● Brief
Your output should be the lines of the entries below, exactly, from the first one through the line that holds "the shape suggest?".

^^^^^^^^^^^^^^^^
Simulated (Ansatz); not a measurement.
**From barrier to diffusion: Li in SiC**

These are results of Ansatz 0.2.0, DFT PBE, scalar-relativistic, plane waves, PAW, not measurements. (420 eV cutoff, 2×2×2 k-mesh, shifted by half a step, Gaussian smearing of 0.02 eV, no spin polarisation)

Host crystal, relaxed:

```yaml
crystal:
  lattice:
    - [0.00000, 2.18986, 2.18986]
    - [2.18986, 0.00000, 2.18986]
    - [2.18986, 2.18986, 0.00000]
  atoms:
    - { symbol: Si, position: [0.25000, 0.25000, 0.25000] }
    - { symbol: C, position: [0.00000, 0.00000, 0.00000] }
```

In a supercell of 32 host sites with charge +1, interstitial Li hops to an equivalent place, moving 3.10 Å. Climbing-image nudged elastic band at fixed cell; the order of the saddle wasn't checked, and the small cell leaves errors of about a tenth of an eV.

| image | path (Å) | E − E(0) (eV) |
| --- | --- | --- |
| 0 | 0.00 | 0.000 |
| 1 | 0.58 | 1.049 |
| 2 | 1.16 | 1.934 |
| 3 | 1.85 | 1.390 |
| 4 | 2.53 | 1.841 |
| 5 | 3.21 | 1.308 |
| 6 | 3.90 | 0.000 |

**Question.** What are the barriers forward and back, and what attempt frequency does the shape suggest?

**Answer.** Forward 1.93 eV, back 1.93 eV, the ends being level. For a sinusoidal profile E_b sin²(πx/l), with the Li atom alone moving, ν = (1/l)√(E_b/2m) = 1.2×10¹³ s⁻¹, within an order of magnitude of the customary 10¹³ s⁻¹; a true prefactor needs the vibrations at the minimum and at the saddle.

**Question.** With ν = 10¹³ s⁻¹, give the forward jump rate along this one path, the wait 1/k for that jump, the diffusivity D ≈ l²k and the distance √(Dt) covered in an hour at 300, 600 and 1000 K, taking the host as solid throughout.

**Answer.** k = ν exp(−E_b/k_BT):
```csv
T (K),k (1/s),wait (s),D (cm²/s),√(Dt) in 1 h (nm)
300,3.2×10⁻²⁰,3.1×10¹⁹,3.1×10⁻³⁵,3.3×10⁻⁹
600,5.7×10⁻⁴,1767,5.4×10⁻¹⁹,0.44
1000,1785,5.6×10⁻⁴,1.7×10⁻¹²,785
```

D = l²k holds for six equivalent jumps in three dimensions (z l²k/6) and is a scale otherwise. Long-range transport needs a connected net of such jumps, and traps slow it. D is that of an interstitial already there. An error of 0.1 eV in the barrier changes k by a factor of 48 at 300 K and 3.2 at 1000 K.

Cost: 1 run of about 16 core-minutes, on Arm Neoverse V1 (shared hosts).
^^^^^^^^^^^^^^^^

● Your solution
Simulated (Ansatz); not a measurement.
**From barrier to diffusion: Li in SiC**

These are results of Ansatz 0.2.0, DFT PBE, scalar-relativistic, plane waves, PAW, not measurements. (420 eV cutoff, 2×2×2 k-mesh, shifted by half a step, Gaussian smearing of 0.02 eV, no spin polarisation)

Host crystal, relaxed:

```yaml
crystal:
  lattice:
    - [0.00000, 2.18986, 2.18986]
    - [2.18986, 0.00000, 2.18986]
    - [2.18986, 2.18986, 0.00000]
  atoms:
    - { symbol: Si, position: [0.25000, 0.25000, 0.25000] }
    - { symbol: C, position: [0.00000, 0.00000, 0.00000] }
```

In a supercell of 32 host sites with charge +1, interstitial Li hops to an equivalent place, moving 3.10 Å. Climbing-image nudged elastic band at fixed cell; the order of the saddle wasn't checked, and the small cell leaves errors of about a tenth of an eV.

| image | path (Å) | E − E(0) (eV) |
| --- | --- | --- |
| 0 | 0.00 | 0.000 |
| 1 | 0.58 | 1.049 |
| 2 | 1.16 | 1.934 |
| 3 | 1.85 | 1.390 |
| 4 | 2.53 | 1.841 |
| 5 | 3.21 | 1.308 |
| 6 | 3.90 | 0.000 |

**Question.** What are the barriers forward and back, and what attempt frequency does the shape suggest?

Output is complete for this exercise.